● Task item
From the first line of the entries below to the line with "Dislocations in Al", give each line again exactly.

● Data section
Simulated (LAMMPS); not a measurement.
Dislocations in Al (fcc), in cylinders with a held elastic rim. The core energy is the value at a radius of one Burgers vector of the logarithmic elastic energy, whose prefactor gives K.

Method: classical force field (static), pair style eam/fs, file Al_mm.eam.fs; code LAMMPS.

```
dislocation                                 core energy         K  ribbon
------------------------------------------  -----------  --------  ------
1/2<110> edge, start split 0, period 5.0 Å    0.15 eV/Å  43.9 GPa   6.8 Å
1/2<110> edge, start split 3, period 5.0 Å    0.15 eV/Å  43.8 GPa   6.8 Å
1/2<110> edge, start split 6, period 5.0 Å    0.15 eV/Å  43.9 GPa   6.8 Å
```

● Answer space
Simulated (LAMMPS); not a measurement.
Dislocations in Al (fcc), in cylinders with a held elastic rim. The core energy is the value at a radius of one Burgers vector of the logarithmic elastic energy, whose prefactor gives K.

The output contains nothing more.